» WORK INSTRUCTION:
Send back all of the records, each one exactly as written.

>>>>>

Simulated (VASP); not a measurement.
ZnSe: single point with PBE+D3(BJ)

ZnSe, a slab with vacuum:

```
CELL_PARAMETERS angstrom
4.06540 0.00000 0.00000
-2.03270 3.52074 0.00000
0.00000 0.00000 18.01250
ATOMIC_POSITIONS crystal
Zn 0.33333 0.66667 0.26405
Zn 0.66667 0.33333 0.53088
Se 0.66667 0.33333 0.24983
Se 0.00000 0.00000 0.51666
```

<<<<<

» ANSWER AREA:
Simulated (VASP); not a measurement.
ZnSe: single point with PBE+D3(BJ)

ZnSe, a slab with vacuum:

```
CELL_PARAMETERS angstrom
4.06540 0.00000 0.00000
-2.03270 3.52074 0.00000
0.00000 0.00000 18.01250
ATOMIC_POSITIONS crystal
Zn 0.33333 0.66667 0.26405
Zn 0.66667 0.33333 0.53088
Se 0.66667 0.33333 0.24983
Se 0.00000 0.00000 0.51666
```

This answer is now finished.